* Work task *
Write the data below out again, with each line matching the original.

* Provided records *
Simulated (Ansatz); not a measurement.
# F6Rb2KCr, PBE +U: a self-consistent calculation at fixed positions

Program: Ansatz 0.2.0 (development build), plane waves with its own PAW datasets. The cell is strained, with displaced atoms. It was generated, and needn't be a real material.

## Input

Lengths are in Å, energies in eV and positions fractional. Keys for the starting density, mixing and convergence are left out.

* Exercise output *
Simulated (Ansatz); not a measurement.
# F6Rb2KCr, PBE +U: a self-consistent calculation at fixed positions

Program: Ansatz 0.2.0 (development build), plane waves with its own PAW datasets. The cell is strained, with displaced atoms. It was generated, and needn't be a real material.

## Input

Lengths are in Å, energies in eV and positions fractional. Keys for the starting density, mixing and convergence are left out.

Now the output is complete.